- [ACTIVITY]: Quote, with no changes, the lines that run from the top of the material to the line with "Figure 1. The", both included.

-- DATA FOR ANALYSIS follows --

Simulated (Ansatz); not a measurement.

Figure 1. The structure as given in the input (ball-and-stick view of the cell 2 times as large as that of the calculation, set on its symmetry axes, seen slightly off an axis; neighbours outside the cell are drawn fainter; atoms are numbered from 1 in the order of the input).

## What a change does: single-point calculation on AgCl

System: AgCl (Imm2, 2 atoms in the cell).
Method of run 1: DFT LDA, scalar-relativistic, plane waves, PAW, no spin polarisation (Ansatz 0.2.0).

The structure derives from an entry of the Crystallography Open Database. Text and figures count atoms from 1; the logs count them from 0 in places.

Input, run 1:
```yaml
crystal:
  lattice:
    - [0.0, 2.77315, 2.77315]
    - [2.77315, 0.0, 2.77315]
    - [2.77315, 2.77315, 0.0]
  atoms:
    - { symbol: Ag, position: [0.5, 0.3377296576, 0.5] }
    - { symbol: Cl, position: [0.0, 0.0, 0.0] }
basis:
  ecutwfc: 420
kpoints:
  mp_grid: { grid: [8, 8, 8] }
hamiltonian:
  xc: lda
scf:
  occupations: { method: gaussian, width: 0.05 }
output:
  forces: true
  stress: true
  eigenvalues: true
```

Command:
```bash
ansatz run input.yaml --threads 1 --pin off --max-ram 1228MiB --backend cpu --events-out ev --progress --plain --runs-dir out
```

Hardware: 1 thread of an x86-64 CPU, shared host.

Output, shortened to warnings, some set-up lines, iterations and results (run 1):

-- DATA FOR ANALYSIS concluded --

- [WORKED SOLUTION]:
Simulated (Ansatz); not a measurement.

Figure 1. The structure as given in the input (ball-and-stick view of the cell 2 times as large as that of the calculation, set on its symmetry axes, seen slightly off an axis; neighbours outside the cell are drawn fainter; atoms are numbered from 1 in the order of the input).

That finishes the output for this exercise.